Start of Provided records

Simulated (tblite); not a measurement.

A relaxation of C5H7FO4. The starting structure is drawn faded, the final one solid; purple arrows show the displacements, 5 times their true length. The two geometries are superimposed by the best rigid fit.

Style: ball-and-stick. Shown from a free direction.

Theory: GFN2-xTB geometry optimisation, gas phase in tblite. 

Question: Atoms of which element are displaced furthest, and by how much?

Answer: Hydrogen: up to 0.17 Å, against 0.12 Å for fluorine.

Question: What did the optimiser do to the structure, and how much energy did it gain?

End of Provided records

## [Assignment]
Give the listing again. Leave every word as it stands.

## [Exercise answer]
Simulated (tblite); not a measurement.

A relaxation of C5H7FO4. The starting structure is drawn faded, the final one solid; purple arrows show the displacements, 5 times their true length. The two geometries are superimposed by the best rigid fit.

Style: ball-and-stick. Shown from a free direction.

Theory: GFN2-xTB geometry optimisation, gas phase in tblite. 

Question: Atoms of which element are displaced furthest, and by how much?

Answer: Hydrogen: up to 0.17 Å, against 0.12 Å for fluorine.

Question: What did the optimiser do to the structure, and how much energy did it gain?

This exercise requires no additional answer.